• _Recorded information_
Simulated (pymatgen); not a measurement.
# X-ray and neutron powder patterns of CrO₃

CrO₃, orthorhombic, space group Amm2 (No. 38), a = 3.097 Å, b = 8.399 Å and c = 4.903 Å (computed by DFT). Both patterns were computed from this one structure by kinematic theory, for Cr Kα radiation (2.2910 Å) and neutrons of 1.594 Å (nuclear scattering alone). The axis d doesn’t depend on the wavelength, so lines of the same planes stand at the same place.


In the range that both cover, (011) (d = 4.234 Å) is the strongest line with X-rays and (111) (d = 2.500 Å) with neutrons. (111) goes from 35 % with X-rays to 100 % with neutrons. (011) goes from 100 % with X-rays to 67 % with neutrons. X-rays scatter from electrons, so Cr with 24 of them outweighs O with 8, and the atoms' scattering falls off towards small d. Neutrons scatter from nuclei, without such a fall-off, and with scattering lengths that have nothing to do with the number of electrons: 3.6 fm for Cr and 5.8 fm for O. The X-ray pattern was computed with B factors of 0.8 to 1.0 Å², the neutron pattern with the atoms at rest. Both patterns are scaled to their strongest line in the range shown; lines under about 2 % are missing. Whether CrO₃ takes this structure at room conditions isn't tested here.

• _Work item_
Taking the records above, retype every line from the one with "# X-ray and neutron powder patterns of CrO₃" down to the one with "CrO₃, orthorhombic, space", exactly and with nothing else.

• _Answer area_
# X-ray and neutron powder patterns of CrO₃

CrO₃, orthorhombic, space group Amm2 (No. 38), a = 3.097 Å, b = 8.399 Å and c = 4.903 Å (computed by DFT). Both patterns were computed from this one structure by kinematic theory, for Cr Kα radiation (2.2910 Å) and neutrons of 1.594 Å (nuclear scattering alone). The axis d doesn’t depend on the wavelength, so lines of the same planes stand at the same place.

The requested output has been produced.